▸ **Exercise**: Copy out each line from the start of the material below until the line with "Result: The shortest", that line included.

▸ **Data extracts**:
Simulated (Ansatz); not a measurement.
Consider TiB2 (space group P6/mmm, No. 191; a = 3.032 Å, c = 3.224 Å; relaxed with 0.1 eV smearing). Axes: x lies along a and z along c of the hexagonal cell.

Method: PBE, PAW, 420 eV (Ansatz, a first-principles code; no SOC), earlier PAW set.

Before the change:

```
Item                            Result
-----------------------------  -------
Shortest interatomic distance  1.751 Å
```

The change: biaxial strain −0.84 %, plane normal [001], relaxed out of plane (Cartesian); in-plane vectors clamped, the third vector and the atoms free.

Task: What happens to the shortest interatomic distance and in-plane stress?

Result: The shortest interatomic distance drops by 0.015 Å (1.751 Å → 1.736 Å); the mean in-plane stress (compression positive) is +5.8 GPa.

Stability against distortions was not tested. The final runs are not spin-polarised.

▸ **Answer section**:
Simulated (Ansatz); not a measurement.
Consider TiB2 (space group P6/mmm, No. 191; a = 3.032 Å, c = 3.224 Å; relaxed with 0.1 eV smearing). Axes: x lies along a and z along c of the hexagonal cell.

Method: PBE, PAW, 420 eV (Ansatz, a first-principles code; no SOC), earlier PAW set.

Before the change:

```
Item                            Result
-----------------------------  -------
Shortest interatomic distance  1.751 Å
```

The change: biaxial strain −0.84 %, plane normal [001], relaxed out of plane (Cartesian); in-plane vectors clamped, the third vector and the atoms free.

Task: What happens to the shortest interatomic distance and in-plane stress?

Result: The shortest interatomic distance drops by 0.015 Å (1.751 Å → 1.736 Å); the mean in-plane stress (compression positive) is +5.8 GPa.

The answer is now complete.